* **Exercise**
Every entry must come back exactly as it was written.

* **Record set**
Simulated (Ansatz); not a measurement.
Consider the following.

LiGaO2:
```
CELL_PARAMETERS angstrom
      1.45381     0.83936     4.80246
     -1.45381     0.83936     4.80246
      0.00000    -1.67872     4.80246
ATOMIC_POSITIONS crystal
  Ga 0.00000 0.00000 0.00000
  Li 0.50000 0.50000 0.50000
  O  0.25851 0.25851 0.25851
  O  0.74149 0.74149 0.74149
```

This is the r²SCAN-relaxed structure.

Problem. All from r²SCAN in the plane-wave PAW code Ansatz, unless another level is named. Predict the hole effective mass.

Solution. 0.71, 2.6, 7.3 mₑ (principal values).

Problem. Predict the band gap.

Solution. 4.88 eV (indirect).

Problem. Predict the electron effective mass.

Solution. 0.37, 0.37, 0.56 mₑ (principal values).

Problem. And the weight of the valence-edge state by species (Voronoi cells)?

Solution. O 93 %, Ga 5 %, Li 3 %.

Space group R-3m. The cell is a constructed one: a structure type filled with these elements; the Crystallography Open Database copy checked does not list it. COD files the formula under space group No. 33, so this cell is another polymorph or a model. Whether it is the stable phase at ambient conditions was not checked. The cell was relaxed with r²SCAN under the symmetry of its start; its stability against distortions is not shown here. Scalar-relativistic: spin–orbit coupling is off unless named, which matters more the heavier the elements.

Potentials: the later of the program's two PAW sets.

* **Response area**
Simulated (Ansatz); not a measurement.
Consider the following.

LiGaO2:
```
CELL_PARAMETERS angstrom
      1.45381     0.83936     4.80246
     -1.45381     0.83936     4.80246
      0.00000    -1.67872     4.80246
ATOMIC_POSITIONS crystal
  Ga 0.00000 0.00000 0.00000
  Li 0.50000 0.50000 0.50000
  O  0.25851 0.25851 0.25851
  O  0.74149 0.74149 0.74149
```

This is the r²SCAN-relaxed structure.

Problem. All from r²SCAN in the plane-wave PAW code Ansatz, unless another level is named. Predict the hole effective mass.

Solution. 0.71, 2.6, 7.3 mₑ (principal values).

Problem. Predict the band gap.

Solution. 4.88 eV (indirect).

Problem. Predict the electron effective mass.

Solution. 0.37, 0.37, 0.56 mₑ (principal values).

Problem. And the weight of the valence-edge state by species (Voronoi cells)?

Solution. O 93 %, Ga 5 %, Li 3 %.

Space group R-3m. The cell is a constructed one: a structure type filled with these elements; the Crystallography Open Database copy checked does not list it. COD files the formula under space group No. 33, so this cell is another polymorph or a model. Whether it is the stable phase at ambient conditions was not checked. The cell was relaxed with r²SCAN under the symmetry of its start; its stability against distortions is not shown here. Scalar-relativistic: spin–orbit coupling is off unless named, which matters more the heavier the elements.

Potentials: the later of the program's two PAW sets.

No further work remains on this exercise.